[[ Raw data open ]]
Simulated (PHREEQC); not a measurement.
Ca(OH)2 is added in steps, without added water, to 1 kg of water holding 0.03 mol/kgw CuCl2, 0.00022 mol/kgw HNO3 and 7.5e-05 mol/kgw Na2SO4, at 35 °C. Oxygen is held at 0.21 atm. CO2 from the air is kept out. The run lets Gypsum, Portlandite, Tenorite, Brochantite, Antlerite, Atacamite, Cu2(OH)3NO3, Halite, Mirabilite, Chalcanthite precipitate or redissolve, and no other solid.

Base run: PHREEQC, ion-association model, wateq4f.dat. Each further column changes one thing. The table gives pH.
[[ Raw data closed ]]

The reply must contain each line of the material, reproduced faithfully.

• _Response box_
Simulated (PHREEQC); not a measurement.
Ca(OH)2 is added in steps, without added water, to 1 kg of water holding 0.03 mol/kgw CuCl2, 0.00022 mol/kgw HNO3 and 7.5e-05 mol/kgw Na2SO4, at 35 °C. Oxygen is held at 0.21 atm. CO2 from the air is kept out. The run lets Gypsum, Portlandite, Tenorite, Brochantite, Antlerite, Atacamite, Cu2(OH)3NO3, Halite, Mirabilite, Chalcanthite precipitate or redissolve, and no other solid.

Base run: PHREEQC, ion-association model, wateq4f.dat. Each further column changes one thing. The table gives pH.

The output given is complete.